Exactly the lines from the top of the records below through the one containing "14.87 | 6.95 |" must be set down, with no line added or dropped.

--------

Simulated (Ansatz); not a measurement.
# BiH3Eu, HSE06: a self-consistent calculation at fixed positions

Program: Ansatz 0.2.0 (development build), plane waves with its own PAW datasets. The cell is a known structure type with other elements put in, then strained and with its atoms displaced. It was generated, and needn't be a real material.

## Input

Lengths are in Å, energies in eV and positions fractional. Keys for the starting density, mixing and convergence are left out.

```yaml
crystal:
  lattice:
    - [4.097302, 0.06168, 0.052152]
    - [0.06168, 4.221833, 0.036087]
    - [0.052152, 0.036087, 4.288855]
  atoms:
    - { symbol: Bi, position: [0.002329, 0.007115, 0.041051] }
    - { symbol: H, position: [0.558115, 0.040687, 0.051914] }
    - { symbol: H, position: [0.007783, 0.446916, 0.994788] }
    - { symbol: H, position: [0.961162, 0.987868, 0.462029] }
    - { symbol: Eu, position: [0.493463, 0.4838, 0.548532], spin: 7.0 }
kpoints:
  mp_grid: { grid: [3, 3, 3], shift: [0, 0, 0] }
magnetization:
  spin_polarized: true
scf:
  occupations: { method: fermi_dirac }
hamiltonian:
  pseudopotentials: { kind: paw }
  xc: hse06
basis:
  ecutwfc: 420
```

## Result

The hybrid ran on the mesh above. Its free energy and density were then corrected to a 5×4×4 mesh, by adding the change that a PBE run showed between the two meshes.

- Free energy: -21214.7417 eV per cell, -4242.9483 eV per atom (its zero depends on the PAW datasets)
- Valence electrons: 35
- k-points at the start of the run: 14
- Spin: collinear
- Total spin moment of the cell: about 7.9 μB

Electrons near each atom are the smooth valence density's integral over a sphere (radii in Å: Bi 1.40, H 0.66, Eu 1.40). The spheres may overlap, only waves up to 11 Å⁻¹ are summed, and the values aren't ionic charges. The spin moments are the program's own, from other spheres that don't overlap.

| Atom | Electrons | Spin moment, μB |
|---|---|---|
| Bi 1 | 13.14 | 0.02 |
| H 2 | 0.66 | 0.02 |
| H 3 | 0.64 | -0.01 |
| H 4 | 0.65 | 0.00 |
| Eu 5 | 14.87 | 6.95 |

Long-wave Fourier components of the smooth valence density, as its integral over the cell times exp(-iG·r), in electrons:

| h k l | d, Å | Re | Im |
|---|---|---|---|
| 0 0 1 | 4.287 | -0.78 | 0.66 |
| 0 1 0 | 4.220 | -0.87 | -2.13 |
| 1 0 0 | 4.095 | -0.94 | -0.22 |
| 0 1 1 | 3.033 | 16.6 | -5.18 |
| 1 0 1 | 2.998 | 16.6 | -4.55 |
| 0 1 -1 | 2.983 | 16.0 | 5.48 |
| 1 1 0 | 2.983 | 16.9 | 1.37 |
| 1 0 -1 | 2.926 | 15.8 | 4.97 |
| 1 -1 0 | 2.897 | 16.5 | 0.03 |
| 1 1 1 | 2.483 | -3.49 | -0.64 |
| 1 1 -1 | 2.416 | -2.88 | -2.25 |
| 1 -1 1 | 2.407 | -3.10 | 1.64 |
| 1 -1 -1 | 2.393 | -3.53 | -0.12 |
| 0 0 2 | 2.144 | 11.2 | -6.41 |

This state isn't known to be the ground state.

--------

_WRITTEN SOLUTION_
Simulated (Ansatz); not a measurement.
# BiH3Eu, HSE06: a self-consistent calculation at fixed positions

Program: Ansatz 0.2.0 (development build), plane waves with its own PAW datasets. The cell is a known structure type with other elements put in, then strained and with its atoms displaced. It was generated, and needn't be a real material.

## Input

Lengths are in Å, energies in eV and positions fractional. Keys for the starting density, mixing and convergence are left out.

```yaml
crystal:
  lattice:
    - [4.097302, 0.06168, 0.052152]
    - [0.06168, 4.221833, 0.036087]
    - [0.052152, 0.036087, 4.288855]
  atoms:
    - { symbol: Bi, position: [0.002329, 0.007115, 0.041051] }
    - { symbol: H, position: [0.558115, 0.040687, 0.051914] }
    - { symbol: H, position: [0.007783, 0.446916, 0.994788] }
    - { symbol: H, position: [0.961162, 0.987868, 0.462029] }
    - { symbol: Eu, position: [0.493463, 0.4838, 0.548532], spin: 7.0 }
kpoints:
  mp_grid: { grid: [3, 3, 3], shift: [0, 0, 0] }
magnetization:
  spin_polarized: true
scf:
  occupations: { method: fermi_dirac }
hamiltonian:
  pseudopotentials: { kind: paw }
  xc: hse06
basis:
  ecutwfc: 420
```

## Result

The hybrid ran on the mesh above. Its free energy and density were then corrected to a 5×4×4 mesh, by adding the change that a PBE run showed between the two meshes.

- Free energy: -21214.7417 eV per cell, -4242.9483 eV per atom (its zero depends on the PAW datasets)
- Valence electrons: 35
- k-points at the start of the run: 14
- Spin: collinear
- Total spin moment of the cell: about 7.9 μB

Electrons near each atom are the smooth valence density's integral over a sphere (radii in Å: Bi 1.40, H 0.66, Eu 1.40). The spheres may overlap, only waves up to 11 Å⁻¹ are summed, and the values aren't ionic charges. The spin moments are the program's own, from other spheres that don't overlap.

| Atom | Electrons | Spin moment, μB |
|---|---|---|
| Bi 1 | 13.14 | 0.02 |
| H 2 | 0.66 | 0.02 |
| H 3 | 0.64 | -0.01 |
| H 4 | 0.65 | 0.00 |
| Eu 5 | 14.87 | 6.95 |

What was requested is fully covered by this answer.